[Start of section]
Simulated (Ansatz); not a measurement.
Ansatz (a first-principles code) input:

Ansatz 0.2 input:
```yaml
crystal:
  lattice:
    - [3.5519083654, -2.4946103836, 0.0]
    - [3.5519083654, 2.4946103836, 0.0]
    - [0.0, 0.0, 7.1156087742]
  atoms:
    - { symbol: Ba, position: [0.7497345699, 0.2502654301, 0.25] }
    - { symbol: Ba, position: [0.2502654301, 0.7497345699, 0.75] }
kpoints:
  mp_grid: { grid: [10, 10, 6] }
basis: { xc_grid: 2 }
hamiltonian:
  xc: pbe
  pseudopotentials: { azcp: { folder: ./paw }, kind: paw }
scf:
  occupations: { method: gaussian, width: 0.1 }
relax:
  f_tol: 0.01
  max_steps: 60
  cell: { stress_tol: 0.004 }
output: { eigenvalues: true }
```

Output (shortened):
[End of section]

## Assigned task
Whatever appears in the records must be returned exactly.

## Your solution
Simulated (Ansatz); not a measurement.
Ansatz (a first-principles code) input:

Ansatz 0.2 input:
```yaml
crystal:
  lattice:
    - [3.5519083654, -2.4946103836, 0.0]
    - [3.5519083654, 2.4946103836, 0.0]
    - [0.0, 0.0, 7.1156087742]
  atoms:
    - { symbol: Ba, position: [0.7497345699, 0.2502654301, 0.25] }
    - { symbol: Ba, position: [0.2502654301, 0.7497345699, 0.75] }
kpoints:
  mp_grid: { grid: [10, 10, 6] }
basis: { xc_grid: 2 }
hamiltonian:
  xc: pbe
  pseudopotentials: { azcp: { folder: ./paw }, kind: paw }
scf:
  occupations: { method: gaussian, width: 0.1 }
relax:
  f_tol: 0.01
  max_steps: 60
  cell: { stress_tol: 0.004 }
output: { eigenvalues: true }
```

Output (shortened):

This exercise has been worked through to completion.